» TASK ITEM: Each entry should be duplicated exactly, with no line missing.

==*==
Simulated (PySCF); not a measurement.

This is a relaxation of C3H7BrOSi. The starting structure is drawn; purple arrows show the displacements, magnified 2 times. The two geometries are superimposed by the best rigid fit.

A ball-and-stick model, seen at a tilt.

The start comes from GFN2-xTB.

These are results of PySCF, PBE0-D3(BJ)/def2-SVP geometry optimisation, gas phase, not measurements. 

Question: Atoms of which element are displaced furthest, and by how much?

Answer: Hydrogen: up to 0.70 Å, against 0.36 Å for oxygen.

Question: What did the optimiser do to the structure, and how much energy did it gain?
==*==

» EXERCISE OUTPUT:
Simulated (PySCF); not a measurement.

This is a relaxation of C3H7BrOSi. The starting structure is drawn; purple arrows show the displacements, magnified 2 times. The two geometries are superimposed by the best rigid fit.

A ball-and-stick model, seen at a tilt.

The start comes from GFN2-xTB.

These are results of PySCF, PBE0-D3(BJ)/def2-SVP geometry optimisation, gas phase, not measurements. 

Question: Atoms of which element are displaced furthest, and by how much?

Answer: Hydrogen: up to 0.70 Å, against 0.36 Å for oxygen.

Question: What did the optimiser do to the structure, and how much energy did it gain?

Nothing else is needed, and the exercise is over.